- **TASK ITEM**
Please copy the lines below exactly, from the first one through the line showing "At the start: pressure".

- **DATASET EXCERPTS**
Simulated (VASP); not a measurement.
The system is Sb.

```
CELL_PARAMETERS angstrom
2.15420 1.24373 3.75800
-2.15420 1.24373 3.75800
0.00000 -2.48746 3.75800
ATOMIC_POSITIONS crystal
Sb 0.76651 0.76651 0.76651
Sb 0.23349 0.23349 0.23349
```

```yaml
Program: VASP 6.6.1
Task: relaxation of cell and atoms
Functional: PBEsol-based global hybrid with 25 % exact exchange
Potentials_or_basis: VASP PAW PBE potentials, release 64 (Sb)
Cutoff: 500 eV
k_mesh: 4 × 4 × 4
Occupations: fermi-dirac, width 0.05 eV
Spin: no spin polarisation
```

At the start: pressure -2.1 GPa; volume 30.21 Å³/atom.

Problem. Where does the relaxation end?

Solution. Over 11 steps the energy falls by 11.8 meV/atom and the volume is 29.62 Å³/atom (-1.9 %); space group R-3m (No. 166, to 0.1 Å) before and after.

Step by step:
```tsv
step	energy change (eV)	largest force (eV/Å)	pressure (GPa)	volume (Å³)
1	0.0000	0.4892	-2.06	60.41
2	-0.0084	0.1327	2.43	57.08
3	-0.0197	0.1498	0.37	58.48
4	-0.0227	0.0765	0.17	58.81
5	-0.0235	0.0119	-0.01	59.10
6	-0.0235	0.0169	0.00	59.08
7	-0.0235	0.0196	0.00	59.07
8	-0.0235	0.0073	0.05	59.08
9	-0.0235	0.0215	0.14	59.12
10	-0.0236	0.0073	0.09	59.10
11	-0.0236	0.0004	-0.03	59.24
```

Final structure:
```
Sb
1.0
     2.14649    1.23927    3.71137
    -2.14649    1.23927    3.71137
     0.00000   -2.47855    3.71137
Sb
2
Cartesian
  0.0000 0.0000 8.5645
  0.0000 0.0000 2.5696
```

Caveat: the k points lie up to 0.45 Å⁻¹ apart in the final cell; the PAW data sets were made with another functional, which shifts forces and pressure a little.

- **WRITTEN RESPONSE**
Simulated (VASP); not a measurement.
The system is Sb.

```
CELL_PARAMETERS angstrom
2.15420 1.24373 3.75800
-2.15420 1.24373 3.75800
0.00000 -2.48746 3.75800
ATOMIC_POSITIONS crystal
Sb 0.76651 0.76651 0.76651
Sb 0.23349 0.23349 0.23349
```

```yaml
Program: VASP 6.6.1
Task: relaxation of cell and atoms
Functional: PBEsol-based global hybrid with 25 % exact exchange
Potentials_or_basis: VASP PAW PBE potentials, release 64 (Sb)
Cutoff: 500 eV
k_mesh: 4 × 4 × 4
Occupations: fermi-dirac, width 0.05 eV
Spin: no spin polarisation
```

At the start: pressure -2.1 GPa; volume 30.21 Å³/atom.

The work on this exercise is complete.